• **ASSIGNMENT**
Below are entries. Reproduce exactly the lines between the line holding "At one point" and the line holding "Solution. D, V/V₀ = 0.917", inclusive, and only those.

• **DATA EXTRACT**
#####

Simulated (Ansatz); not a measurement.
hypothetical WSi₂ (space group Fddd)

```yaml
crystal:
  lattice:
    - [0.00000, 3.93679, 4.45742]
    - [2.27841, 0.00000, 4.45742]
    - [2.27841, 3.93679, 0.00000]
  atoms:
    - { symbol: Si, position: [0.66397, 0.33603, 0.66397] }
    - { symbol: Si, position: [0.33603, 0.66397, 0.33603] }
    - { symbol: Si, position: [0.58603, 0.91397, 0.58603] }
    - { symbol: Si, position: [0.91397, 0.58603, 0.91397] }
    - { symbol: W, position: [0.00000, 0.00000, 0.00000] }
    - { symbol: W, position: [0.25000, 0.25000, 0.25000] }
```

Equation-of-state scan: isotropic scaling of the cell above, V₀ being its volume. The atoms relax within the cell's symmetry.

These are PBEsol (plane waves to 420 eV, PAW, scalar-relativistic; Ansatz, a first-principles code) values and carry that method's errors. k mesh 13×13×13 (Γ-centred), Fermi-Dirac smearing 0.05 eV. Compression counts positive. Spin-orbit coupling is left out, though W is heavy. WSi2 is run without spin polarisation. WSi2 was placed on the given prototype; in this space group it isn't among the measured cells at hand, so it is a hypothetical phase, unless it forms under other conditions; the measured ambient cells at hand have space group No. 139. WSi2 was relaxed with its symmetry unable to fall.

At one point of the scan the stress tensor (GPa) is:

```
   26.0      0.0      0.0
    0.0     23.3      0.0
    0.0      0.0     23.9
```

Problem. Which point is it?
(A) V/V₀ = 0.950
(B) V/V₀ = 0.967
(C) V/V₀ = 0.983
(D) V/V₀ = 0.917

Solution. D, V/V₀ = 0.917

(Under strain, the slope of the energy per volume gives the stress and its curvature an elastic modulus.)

#####

• **TASK ANSWER**
At one point of the scan the stress tensor (GPa) is:

```
   26.0      0.0      0.0
    0.0     23.3      0.0
    0.0      0.0     23.9
```

Problem. Which point is it?
(A) V/V₀ = 0.950
(B) V/V₀ = 0.967
(C) V/V₀ = 0.983
(D) V/V₀ = 0.917

Solution. D, V/V₀ = 0.917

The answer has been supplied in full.